* **Action item**: Write out the data exactly from its first line onward, ending with the line in which "### 2 GFN2-xTB relaxation, start minimum" appears.

* **Study material**:
*** Begin section ***
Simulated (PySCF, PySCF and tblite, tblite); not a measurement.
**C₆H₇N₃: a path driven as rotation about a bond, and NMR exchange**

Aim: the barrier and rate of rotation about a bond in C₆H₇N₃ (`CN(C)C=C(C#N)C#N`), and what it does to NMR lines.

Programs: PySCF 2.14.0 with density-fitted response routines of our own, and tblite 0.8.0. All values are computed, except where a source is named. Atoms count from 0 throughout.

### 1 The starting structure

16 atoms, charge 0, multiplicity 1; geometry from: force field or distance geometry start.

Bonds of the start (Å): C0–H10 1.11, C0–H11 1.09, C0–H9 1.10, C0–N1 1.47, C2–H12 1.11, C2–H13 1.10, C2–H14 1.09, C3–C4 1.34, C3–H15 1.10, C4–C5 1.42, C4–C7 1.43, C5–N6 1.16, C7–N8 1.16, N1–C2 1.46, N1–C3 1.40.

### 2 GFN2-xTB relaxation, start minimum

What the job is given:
*** End section ***

* **Exercise result**:
Simulated (PySCF, PySCF and tblite, tblite); not a measurement.
**C₆H₇N₃: a path driven as rotation about a bond, and NMR exchange**

Aim: the barrier and rate of rotation about a bond in C₆H₇N₃ (`CN(C)C=C(C#N)C#N`), and what it does to NMR lines.

Programs: PySCF 2.14.0 with density-fitted response routines of our own, and tblite 0.8.0. All values are computed, except where a source is named. Atoms count from 0 throughout.

### 1 The starting structure

16 atoms, charge 0, multiplicity 1; geometry from: force field or distance geometry start.

Bonds of the start (Å): C0–H10 1.11, C0–H11 1.09, C0–H9 1.10, C0–N1 1.47, C2–H12 1.11, C2–H13 1.10, C2–H14 1.09, C3–C4 1.34, C3–H15 1.10, C4–C5 1.42, C4–C7 1.43, C5–N6 1.16, C7–N8 1.16, N1–C2 1.46, N1–C3 1.40.

### 2 GFN2-xTB relaxation, start minimum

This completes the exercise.